● ● ● ●
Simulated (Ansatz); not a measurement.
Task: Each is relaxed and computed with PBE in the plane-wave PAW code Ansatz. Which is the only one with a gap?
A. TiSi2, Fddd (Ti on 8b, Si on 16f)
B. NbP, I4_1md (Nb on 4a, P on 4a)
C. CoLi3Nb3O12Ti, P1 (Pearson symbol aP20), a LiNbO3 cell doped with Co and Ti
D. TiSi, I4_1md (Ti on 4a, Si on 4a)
● ● ● ●

§ **REQUIRED ACTION**: Line by line, set down the material exactly as given.

§ **TASK ANSWER**:
Simulated (Ansatz); not a measurement.
Task: Each is relaxed and computed with PBE in the plane-wave PAW code Ansatz. Which is the only one with a gap?
A. TiSi2, Fddd (Ti on 8b, Si on 16f)
B. NbP, I4_1md (Nb on 4a, P on 4a)
C. CoLi3Nb3O12Ti, P1 (Pearson symbol aP20), a LiNbO3 cell doped with Co and Ti
D. TiSi, I4_1md (Ti on 4a, Si on 4a)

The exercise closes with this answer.